WORK TASK: Set down word for word each line from the start of the listing through the line that contains "The structure derives", both included.

==============================

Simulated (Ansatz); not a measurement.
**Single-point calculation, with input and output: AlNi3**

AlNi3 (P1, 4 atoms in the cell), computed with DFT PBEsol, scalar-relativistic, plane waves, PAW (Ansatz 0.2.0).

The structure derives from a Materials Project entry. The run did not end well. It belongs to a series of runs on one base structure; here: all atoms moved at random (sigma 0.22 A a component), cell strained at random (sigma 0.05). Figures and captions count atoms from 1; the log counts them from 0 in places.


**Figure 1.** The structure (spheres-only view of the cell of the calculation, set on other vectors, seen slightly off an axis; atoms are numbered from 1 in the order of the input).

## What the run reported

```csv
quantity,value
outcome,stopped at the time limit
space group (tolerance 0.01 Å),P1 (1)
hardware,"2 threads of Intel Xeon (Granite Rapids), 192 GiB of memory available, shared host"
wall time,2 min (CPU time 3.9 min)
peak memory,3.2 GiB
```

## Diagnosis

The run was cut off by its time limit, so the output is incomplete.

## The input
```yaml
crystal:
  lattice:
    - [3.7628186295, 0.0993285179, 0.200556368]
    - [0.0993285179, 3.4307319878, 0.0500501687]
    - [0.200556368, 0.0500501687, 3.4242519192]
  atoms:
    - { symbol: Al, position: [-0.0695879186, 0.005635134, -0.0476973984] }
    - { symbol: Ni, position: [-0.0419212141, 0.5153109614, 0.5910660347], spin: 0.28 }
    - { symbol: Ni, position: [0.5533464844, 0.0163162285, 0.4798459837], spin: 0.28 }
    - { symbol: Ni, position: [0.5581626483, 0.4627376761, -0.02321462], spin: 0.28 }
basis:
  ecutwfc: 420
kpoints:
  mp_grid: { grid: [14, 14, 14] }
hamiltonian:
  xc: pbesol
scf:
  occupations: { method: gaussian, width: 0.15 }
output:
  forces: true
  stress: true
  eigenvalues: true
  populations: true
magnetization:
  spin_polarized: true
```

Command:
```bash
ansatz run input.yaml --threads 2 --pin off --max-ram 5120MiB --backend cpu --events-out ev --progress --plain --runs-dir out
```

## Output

==============================

EXERCISE RESULT:
Simulated (Ansatz); not a measurement.
**Single-point calculation, with input and output: AlNi3**

AlNi3 (P1, 4 atoms in the cell), computed with DFT PBEsol, scalar-relativistic, plane waves, PAW (Ansatz 0.2.0).

The structure derives from a Materials Project entry. The run did not end well. It belongs to a series of runs on one base structure; here: all atoms moved at random (sigma 0.22 A a component), cell strained at random (sigma 0.05). Figures and captions count atoms from 1; the log counts them from 0 in places.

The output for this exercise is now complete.